▸ **WORK TASK**
Below are the records; give again exactly the line with "Task: Predict the", the line with "1.305 eV/Å |", and each line that lies between them, and nothing besides.

▸ **ENTRIES SHOWN**
————
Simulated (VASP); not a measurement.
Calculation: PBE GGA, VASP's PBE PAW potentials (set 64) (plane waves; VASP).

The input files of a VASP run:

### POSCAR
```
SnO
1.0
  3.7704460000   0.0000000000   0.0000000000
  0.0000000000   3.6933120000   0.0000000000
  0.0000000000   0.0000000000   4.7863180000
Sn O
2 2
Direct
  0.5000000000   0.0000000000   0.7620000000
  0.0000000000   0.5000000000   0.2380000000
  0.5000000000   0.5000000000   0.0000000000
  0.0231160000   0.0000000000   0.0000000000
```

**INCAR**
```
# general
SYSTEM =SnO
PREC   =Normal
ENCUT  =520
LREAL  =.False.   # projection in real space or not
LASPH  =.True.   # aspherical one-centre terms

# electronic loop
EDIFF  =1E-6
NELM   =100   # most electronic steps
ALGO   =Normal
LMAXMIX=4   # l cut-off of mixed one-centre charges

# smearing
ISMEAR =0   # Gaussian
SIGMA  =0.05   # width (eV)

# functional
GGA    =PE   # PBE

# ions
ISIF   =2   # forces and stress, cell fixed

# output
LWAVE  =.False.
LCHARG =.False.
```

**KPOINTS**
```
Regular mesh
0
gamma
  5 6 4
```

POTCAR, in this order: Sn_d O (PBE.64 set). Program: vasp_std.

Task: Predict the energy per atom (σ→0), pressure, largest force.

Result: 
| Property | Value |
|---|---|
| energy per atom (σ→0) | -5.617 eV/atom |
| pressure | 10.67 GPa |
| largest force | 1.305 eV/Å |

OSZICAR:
————

▸ **WRITTEN ANSWER**
Task: Predict the energy per atom (σ→0), pressure, largest force.

Result: 
| Property | Value |
|---|---|
| energy per atom (σ→0) | -5.617 eV/atom |
| pressure | 10.67 GPa |
| largest force | 1.305 eV/Å |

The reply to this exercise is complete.